▶ Activity:
Write down, unchanged, the entries from the first line through the line holding "from the codes.". Include no other line.

------------

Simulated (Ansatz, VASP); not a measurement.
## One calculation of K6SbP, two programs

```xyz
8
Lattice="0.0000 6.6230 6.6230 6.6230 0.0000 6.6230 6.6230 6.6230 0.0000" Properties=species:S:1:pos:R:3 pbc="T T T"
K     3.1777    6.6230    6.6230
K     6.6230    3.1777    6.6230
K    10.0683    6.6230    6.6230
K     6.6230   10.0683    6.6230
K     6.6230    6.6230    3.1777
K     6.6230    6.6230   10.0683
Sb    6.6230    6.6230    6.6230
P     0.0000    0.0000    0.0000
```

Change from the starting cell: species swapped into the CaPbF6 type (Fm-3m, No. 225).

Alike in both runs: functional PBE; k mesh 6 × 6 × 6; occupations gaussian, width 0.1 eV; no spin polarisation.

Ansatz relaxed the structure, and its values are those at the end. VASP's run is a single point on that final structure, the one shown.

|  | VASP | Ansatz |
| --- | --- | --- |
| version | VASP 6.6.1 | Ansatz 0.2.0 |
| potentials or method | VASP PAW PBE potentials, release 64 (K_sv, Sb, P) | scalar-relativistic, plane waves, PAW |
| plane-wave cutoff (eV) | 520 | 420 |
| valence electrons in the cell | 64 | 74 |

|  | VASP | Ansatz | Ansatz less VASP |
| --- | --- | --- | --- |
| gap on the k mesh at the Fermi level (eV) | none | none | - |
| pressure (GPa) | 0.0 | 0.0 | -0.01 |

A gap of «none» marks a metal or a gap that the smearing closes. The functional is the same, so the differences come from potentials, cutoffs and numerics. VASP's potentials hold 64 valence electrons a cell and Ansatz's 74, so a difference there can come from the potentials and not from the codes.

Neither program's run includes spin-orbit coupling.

------------

▶ Written response:
Simulated (Ansatz, VASP); not a measurement.
## One calculation of K6SbP, two programs

```xyz
8
Lattice="0.0000 6.6230 6.6230 6.6230 0.0000 6.6230 6.6230 6.6230 0.0000" Properties=species:S:1:pos:R:3 pbc="T T T"
K     3.1777    6.6230    6.6230
K     6.6230    3.1777    6.6230
K    10.0683    6.6230    6.6230
K     6.6230   10.0683    6.6230
K     6.6230    6.6230    3.1777
K     6.6230    6.6230   10.0683
Sb    6.6230    6.6230    6.6230
P     0.0000    0.0000    0.0000
```

Change from the starting cell: species swapped into the CaPbF6 type (Fm-3m, No. 225).

Alike in both runs: functional PBE; k mesh 6 × 6 × 6; occupations gaussian, width 0.1 eV; no spin polarisation.

Ansatz relaxed the structure, and its values are those at the end. VASP's run is a single point on that final structure, the one shown.

|  | VASP | Ansatz |
| --- | --- | --- |
| version | VASP 6.6.1 | Ansatz 0.2.0 |
| potentials or method | VASP PAW PBE potentials, release 64 (K_sv, Sb, P) | scalar-relativistic, plane waves, PAW |
| plane-wave cutoff (eV) | 520 | 420 |
| valence electrons in the cell | 64 | 74 |

|  | VASP | Ansatz | Ansatz less VASP |
| --- | --- | --- | --- |
| gap on the k mesh at the Fermi level (eV) | none | none | - |
| pressure (GPa) | 0.0 | 0.0 | -0.01 |

A gap of «none» marks a metal or a gap that the smearing closes. The functional is the same, so the differences come from potentials, cutoffs and numerics. VASP's potentials hold 64 valence electrons a cell and Ansatz's 74, so a difference there can come from the potentials and not from the codes.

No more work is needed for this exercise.